* [Assignment]: With the listing in front of you, retype it exactly.

* [Source information]:
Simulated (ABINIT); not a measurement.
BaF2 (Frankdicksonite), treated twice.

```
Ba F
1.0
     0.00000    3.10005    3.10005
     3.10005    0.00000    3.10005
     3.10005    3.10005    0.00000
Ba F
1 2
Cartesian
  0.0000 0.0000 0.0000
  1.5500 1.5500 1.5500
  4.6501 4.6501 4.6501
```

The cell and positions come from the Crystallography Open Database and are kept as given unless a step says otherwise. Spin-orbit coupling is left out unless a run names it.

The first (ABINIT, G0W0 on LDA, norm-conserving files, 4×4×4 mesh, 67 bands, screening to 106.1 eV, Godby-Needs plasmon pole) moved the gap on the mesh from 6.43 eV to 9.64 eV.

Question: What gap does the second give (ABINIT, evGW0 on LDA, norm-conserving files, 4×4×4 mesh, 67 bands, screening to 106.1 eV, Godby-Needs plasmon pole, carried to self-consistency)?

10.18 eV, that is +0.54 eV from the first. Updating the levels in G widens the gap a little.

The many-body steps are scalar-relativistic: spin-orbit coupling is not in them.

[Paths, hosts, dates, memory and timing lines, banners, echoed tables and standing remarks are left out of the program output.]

* [Solution]:
Simulated (ABINIT); not a measurement.
BaF2 (Frankdicksonite), treated twice.

```
Ba F
1.0
     0.00000    3.10005    3.10005
     3.10005    0.00000    3.10005
     3.10005    3.10005    0.00000
Ba F
1 2
Cartesian
  0.0000 0.0000 0.0000
  1.5500 1.5500 1.5500
  4.6501 4.6501 4.6501
```

The cell and positions come from the Crystallography Open Database and are kept as given unless a step says otherwise. Spin-orbit coupling is left out unless a run names it.

The first (ABINIT, G0W0 on LDA, norm-conserving files, 4×4×4 mesh, 67 bands, screening to 106.1 eV, Godby-Needs plasmon pole) moved the gap on the mesh from 6.43 eV to 9.64 eV.

Question: What gap does the second give (ABINIT, evGW0 on LDA, norm-conserving files, 4×4×4 mesh, 67 bands, screening to 106.1 eV, Godby-Needs plasmon pole, carried to self-consistency)?

10.18 eV, that is +0.54 eV from the first. Updating the levels in G widens the gap a little.

The many-body steps are scalar-relativistic: spin-orbit coupling is not in them.

[Paths, hosts, dates, memory and timing lines, banners, echoed tables and standing remarks are left out of the program output.]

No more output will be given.